**WORK ITEM**
Please transcribe the data that follows exactly, from its first line through the line that contains "gives 2.510 Å.".

#### DATASET ENTRIES

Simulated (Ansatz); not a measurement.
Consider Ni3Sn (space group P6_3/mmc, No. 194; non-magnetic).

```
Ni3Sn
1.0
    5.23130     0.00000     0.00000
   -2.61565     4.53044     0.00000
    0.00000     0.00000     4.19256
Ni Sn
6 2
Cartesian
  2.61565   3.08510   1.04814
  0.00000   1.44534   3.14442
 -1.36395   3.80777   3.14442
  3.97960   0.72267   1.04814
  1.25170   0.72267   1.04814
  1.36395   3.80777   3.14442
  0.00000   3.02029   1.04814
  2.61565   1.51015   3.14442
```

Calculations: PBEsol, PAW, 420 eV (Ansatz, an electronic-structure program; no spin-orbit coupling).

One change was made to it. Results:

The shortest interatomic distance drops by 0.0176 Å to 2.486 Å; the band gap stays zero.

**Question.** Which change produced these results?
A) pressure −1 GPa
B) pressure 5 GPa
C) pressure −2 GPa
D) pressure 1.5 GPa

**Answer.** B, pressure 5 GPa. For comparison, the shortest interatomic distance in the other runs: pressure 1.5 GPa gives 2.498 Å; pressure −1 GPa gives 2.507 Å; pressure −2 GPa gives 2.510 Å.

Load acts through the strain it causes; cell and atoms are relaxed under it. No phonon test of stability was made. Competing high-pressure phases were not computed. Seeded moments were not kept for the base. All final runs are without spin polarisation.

########

**WRITTEN SOLUTION**
Simulated (Ansatz); not a measurement.
Consider Ni3Sn (space group P6_3/mmc, No. 194; non-magnetic).

```
Ni3Sn
1.0
    5.23130     0.00000     0.00000
   -2.61565     4.53044     0.00000
    0.00000     0.00000     4.19256
Ni Sn
6 2
Cartesian
  2.61565   3.08510   1.04814
  0.00000   1.44534   3.14442
 -1.36395   3.80777   3.14442
  3.97960   0.72267   1.04814
  1.25170   0.72267   1.04814
  1.36395   3.80777   3.14442
  0.00000   3.02029   1.04814
  2.61565   1.51015   3.14442
```

Calculations: PBEsol, PAW, 420 eV (Ansatz, an electronic-structure program; no spin-orbit coupling).

One change was made to it. Results:

The shortest interatomic distance drops by 0.0176 Å to 2.486 Å; the band gap stays zero.

**Question.** Which change produced these results?
A) pressure −1 GPa
B) pressure 5 GPa
C) pressure −2 GPa
D) pressure 1.5 GPa

**Answer.** B, pressure 5 GPa. For comparison, the shortest interatomic distance in the other runs: pressure 1.5 GPa gives 2.498 Å; pressure −1 GPa gives 2.507 Å; pressure −2 GPa gives 2.510 Å.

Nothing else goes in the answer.